- _Work request_: From the entries below, retype only the lines from the one with "The structure of" through the one with "All numbers below", exactly as written.

══ Extracted material

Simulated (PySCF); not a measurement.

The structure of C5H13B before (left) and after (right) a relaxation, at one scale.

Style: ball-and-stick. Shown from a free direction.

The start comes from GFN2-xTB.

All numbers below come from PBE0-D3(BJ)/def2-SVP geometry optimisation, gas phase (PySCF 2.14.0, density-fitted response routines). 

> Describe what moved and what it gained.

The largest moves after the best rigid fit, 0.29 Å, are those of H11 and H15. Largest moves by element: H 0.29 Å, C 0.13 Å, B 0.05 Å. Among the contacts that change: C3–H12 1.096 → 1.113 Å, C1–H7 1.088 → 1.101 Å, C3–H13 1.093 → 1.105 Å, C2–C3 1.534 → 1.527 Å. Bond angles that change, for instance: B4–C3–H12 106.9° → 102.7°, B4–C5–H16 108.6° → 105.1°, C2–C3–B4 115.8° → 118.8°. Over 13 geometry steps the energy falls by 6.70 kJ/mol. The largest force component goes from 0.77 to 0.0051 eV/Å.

════

- _Written solution_:
The structure of C5H13B before (left) and after (right) a relaxation, at one scale.

Style: ball-and-stick. Shown from a free direction.

The start comes from GFN2-xTB.

All numbers below come from PBE0-D3(BJ)/def2-SVP geometry optimisation, gas phase (PySCF 2.14.0, density-fitted response routines). 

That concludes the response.